Assignment: The output should match the data below line for line.

Excerpted data:
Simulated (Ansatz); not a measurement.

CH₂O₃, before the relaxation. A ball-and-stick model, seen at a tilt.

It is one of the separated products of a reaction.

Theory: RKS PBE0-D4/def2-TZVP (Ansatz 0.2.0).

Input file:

Answer section:
Simulated (Ansatz); not a measurement.

CH₂O₃, before the relaxation. A ball-and-stick model, seen at a tilt.

It is one of the separated products of a reaction.

Theory: RKS PBE0-D4/def2-TZVP (Ansatz 0.2.0).

Input file:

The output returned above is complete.